-- ENTRIES SUPPLIED --
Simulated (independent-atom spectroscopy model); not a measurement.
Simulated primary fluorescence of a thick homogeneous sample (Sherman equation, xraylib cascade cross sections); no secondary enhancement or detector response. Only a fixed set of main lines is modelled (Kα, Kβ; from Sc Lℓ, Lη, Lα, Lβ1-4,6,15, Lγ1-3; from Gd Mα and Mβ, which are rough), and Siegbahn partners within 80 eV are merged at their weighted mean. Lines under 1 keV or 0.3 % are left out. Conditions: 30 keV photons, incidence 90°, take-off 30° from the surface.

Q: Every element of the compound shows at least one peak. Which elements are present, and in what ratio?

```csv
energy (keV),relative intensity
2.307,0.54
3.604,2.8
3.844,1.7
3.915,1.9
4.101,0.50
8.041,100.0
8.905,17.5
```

-- REQUIREMENT --
Your reply must be a faithful copy of each entry above.

-- PROBLEM SOLUTION --
Simulated (independent-atom spectroscopy model); not a measurement.
Simulated primary fluorescence of a thick homogeneous sample (Sherman equation, xraylib cascade cross sections); no secondary enhancement or detector response. Only a fixed set of main lines is modelled (Kα, Kβ; from Sc Lℓ, Lη, Lα, Lβ1-4,6,15, Lγ1-3; from Gd Mα and Mβ, which are rough), and Siegbahn partners within 80 eV are merged at their weighted mean. Lines under 1 keV or 0.3 % are left out. Conditions: 30 keV photons, incidence 90°, take-off 30° from the surface.

Q: Every element of the compound shows at least one peak. Which elements are present, and in what ratio?

```csv
energy (keV),relative intensity
2.307,0.54
3.604,2.8
3.844,1.7
3.915,1.9
4.101,0.50
8.041,100.0
8.905,17.5
```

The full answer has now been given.